▶ [Excerpted records]
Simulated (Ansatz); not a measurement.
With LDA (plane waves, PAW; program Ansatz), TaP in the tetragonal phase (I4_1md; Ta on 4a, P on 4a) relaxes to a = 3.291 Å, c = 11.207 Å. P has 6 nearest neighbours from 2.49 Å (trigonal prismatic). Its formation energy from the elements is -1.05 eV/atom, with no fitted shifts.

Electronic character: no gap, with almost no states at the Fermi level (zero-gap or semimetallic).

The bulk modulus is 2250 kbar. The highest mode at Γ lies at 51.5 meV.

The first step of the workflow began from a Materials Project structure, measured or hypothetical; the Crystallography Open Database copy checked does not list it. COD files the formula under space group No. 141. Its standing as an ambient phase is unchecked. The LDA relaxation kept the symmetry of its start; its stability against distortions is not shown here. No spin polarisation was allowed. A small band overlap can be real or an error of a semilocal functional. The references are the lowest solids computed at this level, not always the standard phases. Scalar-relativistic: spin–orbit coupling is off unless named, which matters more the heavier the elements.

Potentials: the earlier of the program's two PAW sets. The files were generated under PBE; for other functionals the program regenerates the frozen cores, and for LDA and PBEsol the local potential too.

▶ [Assigned task] The data above needs retyping. Reproduce each line exactly.

▶ [Your response]
Simulated (Ansatz); not a measurement.
With LDA (plane waves, PAW; program Ansatz), TaP in the tetragonal phase (I4_1md; Ta on 4a, P on 4a) relaxes to a = 3.291 Å, c = 11.207 Å. P has 6 nearest neighbours from 2.49 Å (trigonal prismatic). Its formation energy from the elements is -1.05 eV/atom, with no fitted shifts.

Electronic character: no gap, with almost no states at the Fermi level (zero-gap or semimetallic).

The bulk modulus is 2250 kbar. The highest mode at Γ lies at 51.5 meV.

The first step of the workflow began from a Materials Project structure, measured or hypothetical; the Crystallography Open Database copy checked does not list it. COD files the formula under space group No. 141. Its standing as an ambient phase is unchecked. The LDA relaxation kept the symmetry of its start; its stability against distortions is not shown here. No spin polarisation was allowed. A small band overlap can be real or an error of a semilocal functional. The references are the lowest solids computed at this level, not always the standard phases. Scalar-relativistic: spin–orbit coupling is off unless named, which matters more the heavier the elements.

Potentials: the earlier of the program's two PAW sets. The files were generated under PBE; for other functionals the program regenerates the frozen cores, and for LDA and PBEsol the local potential too.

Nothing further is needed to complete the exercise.